Brief: In your reply, write out the records exactly, each line intact.

==*==

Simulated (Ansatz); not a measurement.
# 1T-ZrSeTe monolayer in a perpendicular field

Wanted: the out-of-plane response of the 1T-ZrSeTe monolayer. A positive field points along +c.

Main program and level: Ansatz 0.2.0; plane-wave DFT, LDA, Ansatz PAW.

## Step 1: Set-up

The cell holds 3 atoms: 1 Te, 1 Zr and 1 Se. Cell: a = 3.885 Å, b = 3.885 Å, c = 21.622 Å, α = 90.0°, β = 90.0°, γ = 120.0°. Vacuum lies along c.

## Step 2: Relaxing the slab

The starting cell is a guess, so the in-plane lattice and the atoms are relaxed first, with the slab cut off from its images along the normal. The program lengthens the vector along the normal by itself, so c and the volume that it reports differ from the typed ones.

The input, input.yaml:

==*==

Written reply:
Simulated (Ansatz); not a measurement.
# 1T-ZrSeTe monolayer in a perpendicular field

Wanted: the out-of-plane response of the 1T-ZrSeTe monolayer. A positive field points along +c.

Main program and level: Ansatz 0.2.0; plane-wave DFT, LDA, Ansatz PAW.

## Step 1: Set-up

The cell holds 3 atoms: 1 Te, 1 Zr and 1 Se. Cell: a = 3.885 Å, b = 3.885 Å, c = 21.622 Å, α = 90.0°, β = 90.0°, γ = 120.0°. Vacuum lies along c.

## Step 2: Relaxing the slab

The starting cell is a guess, so the in-plane lattice and the atoms are relaxed first, with the slab cut off from its images along the normal. The program lengthens the vector along the normal by itself, so c and the volume that it reports differ from the typed ones.

The input, input.yaml:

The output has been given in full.